**Material supplied:**
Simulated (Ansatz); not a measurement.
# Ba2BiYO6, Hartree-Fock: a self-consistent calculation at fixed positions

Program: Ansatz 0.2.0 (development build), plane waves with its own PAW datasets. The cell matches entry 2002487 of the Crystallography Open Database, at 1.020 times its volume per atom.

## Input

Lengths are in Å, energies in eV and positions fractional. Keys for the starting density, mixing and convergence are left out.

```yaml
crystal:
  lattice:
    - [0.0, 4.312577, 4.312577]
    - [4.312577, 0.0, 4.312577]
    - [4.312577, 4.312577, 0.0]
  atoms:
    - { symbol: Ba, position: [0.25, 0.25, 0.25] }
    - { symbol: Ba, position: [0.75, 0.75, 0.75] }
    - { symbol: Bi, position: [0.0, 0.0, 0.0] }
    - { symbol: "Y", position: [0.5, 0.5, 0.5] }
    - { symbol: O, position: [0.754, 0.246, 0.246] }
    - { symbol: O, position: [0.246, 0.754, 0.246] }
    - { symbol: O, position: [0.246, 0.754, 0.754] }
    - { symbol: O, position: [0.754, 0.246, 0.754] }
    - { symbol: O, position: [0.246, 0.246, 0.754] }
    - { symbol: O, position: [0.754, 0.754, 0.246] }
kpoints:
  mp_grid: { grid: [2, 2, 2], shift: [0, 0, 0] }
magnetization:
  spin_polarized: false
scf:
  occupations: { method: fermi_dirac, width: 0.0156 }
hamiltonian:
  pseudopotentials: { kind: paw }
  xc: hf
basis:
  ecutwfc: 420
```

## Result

**Work order:**
Without leaving anything out, retype the material exactly.

**Exercise result:**
Simulated (Ansatz); not a measurement.
# Ba2BiYO6, Hartree-Fock: a self-consistent calculation at fixed positions

Program: Ansatz 0.2.0 (development build), plane waves with its own PAW datasets. The cell matches entry 2002487 of the Crystallography Open Database, at 1.020 times its volume per atom.

## Input

Lengths are in Å, energies in eV and positions fractional. Keys for the starting density, mixing and convergence are left out.

```yaml
crystal:
  lattice:
    - [0.0, 4.312577, 4.312577]
    - [4.312577, 0.0, 4.312577]
    - [4.312577, 4.312577, 0.0]
  atoms:
    - { symbol: Ba, position: [0.25, 0.25, 0.25] }
    - { symbol: Ba, position: [0.75, 0.75, 0.75] }
    - { symbol: Bi, position: [0.0, 0.0, 0.0] }
    - { symbol: "Y", position: [0.5, 0.5, 0.5] }
    - { symbol: O, position: [0.754, 0.246, 0.246] }
    - { symbol: O, position: [0.246, 0.754, 0.246] }
    - { symbol: O, position: [0.246, 0.754, 0.754] }
    - { symbol: O, position: [0.754, 0.246, 0.754] }
    - { symbol: O, position: [0.246, 0.246, 0.754] }
    - { symbol: O, position: [0.754, 0.754, 0.246] }
kpoints:
  mp_grid: { grid: [2, 2, 2], shift: [0, 0, 0] }
magnetization:
  spin_polarized: false
scf:
  occupations: { method: fermi_dirac, width: 0.0156 }
hamiltonian:
  pseudopotentials: { kind: paw }
  xc: hf
basis:
  ecutwfc: 420
```

## Result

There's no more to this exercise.